> **Required action**: Transcribe the data. Leave out nothing.

> **The data**:
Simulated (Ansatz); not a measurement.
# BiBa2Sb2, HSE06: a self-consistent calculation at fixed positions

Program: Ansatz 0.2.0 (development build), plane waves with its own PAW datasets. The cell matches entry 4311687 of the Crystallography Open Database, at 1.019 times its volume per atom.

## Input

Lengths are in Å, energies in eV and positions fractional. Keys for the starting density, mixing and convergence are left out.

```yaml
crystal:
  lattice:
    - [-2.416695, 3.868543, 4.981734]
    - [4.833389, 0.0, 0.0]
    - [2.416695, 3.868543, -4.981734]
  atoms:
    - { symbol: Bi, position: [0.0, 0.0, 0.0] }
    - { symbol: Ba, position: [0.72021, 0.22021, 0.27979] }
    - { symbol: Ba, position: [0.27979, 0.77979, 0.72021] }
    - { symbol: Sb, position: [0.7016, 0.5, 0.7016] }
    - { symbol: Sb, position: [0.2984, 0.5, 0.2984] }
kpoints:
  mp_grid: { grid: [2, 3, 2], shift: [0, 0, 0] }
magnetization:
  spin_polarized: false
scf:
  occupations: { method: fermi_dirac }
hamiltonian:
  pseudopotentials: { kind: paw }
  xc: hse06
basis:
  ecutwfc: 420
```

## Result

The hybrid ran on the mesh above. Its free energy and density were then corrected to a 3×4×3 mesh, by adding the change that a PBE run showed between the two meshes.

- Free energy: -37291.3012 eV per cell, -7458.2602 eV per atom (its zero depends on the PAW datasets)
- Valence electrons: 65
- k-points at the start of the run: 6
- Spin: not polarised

> **Task output**:
Simulated (Ansatz); not a measurement.
# BiBa2Sb2, HSE06: a self-consistent calculation at fixed positions

Program: Ansatz 0.2.0 (development build), plane waves with its own PAW datasets. The cell matches entry 4311687 of the Crystallography Open Database, at 1.019 times its volume per atom.

## Input

Lengths are in Å, energies in eV and positions fractional. Keys for the starting density, mixing and convergence are left out.

```yaml
crystal:
  lattice:
    - [-2.416695, 3.868543, 4.981734]
    - [4.833389, 0.0, 0.0]
    - [2.416695, 3.868543, -4.981734]
  atoms:
    - { symbol: Bi, position: [0.0, 0.0, 0.0] }
    - { symbol: Ba, position: [0.72021, 0.22021, 0.27979] }
    - { symbol: Ba, position: [0.27979, 0.77979, 0.72021] }
    - { symbol: Sb, position: [0.7016, 0.5, 0.7016] }
    - { symbol: Sb, position: [0.2984, 0.5, 0.2984] }
kpoints:
  mp_grid: { grid: [2, 3, 2], shift: [0, 0, 0] }
magnetization:
  spin_polarized: false
scf:
  occupations: { method: fermi_dirac }
hamiltonian:
  pseudopotentials: { kind: paw }
  xc: hse06
basis:
  ecutwfc: 420
```

## Result

The hybrid ran on the mesh above. Its free energy and density were then corrected to a 3×4×3 mesh, by adding the change that a PBE run showed between the two meshes.

- Free energy: -37291.3012 eV per cell, -7458.2602 eV per atom (its zero depends on the PAW datasets)
- Valence electrons: 65
- k-points at the start of the run: 6
- Spin: not polarised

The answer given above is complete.